• **Assigned task**
With both ends included, transcribe exactly the records below from their first line to the line that contains "H11 | 0.06 |".

• **Data under study**
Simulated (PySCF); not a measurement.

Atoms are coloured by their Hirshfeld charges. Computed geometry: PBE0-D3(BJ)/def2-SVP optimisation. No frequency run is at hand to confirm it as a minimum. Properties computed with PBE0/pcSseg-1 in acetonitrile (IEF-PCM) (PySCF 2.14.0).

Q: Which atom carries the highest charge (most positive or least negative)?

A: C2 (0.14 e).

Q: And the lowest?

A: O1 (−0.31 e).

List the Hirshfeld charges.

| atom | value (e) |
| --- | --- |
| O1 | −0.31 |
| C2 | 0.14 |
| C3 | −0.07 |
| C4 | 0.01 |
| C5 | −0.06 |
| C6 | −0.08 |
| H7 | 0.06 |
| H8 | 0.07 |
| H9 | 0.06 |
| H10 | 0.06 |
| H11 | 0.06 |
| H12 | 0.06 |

• **Task answer**
Simulated (PySCF); not a measurement.

Atoms are coloured by their Hirshfeld charges. Computed geometry: PBE0-D3(BJ)/def2-SVP optimisation. No frequency run is at hand to confirm it as a minimum. Properties computed with PBE0/pcSseg-1 in acetonitrile (IEF-PCM) (PySCF 2.14.0).

Q: Which atom carries the highest charge (most positive or least negative)?

A: C2 (0.14 e).

Q: And the lowest?

A: O1 (−0.31 e).

List the Hirshfeld charges.

| atom | value (e) |
| --- | --- |
| O1 | −0.31 |
| C2 | 0.14 |
| C3 | −0.07 |
| C4 | 0.01 |
| C5 | −0.06 |
| C6 | −0.08 |
| H7 | 0.06 |
| H8 | 0.07 |
| H9 | 0.06 |
| H10 | 0.06 |
| H11 | 0.06 |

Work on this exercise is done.